BEGIN
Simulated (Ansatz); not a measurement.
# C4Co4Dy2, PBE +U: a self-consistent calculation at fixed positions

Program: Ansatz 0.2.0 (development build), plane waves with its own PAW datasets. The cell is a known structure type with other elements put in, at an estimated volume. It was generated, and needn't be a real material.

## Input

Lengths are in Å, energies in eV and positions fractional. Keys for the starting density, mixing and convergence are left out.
END

■ WORK TASK:
The lines above need to be restated word for word, all of them.

■ TASK OUTPUT:
Simulated (Ansatz); not a measurement.
# C4Co4Dy2, PBE +U: a self-consistent calculation at fixed positions

Program: Ansatz 0.2.0 (development build), plane waves with its own PAW datasets. The cell is a known structure type with other elements put in, at an estimated volume. It was generated, and needn't be a real material.

## Input

Lengths are in Å, energies in eV and positions fractional. Keys for the starting density, mixing and convergence are left out.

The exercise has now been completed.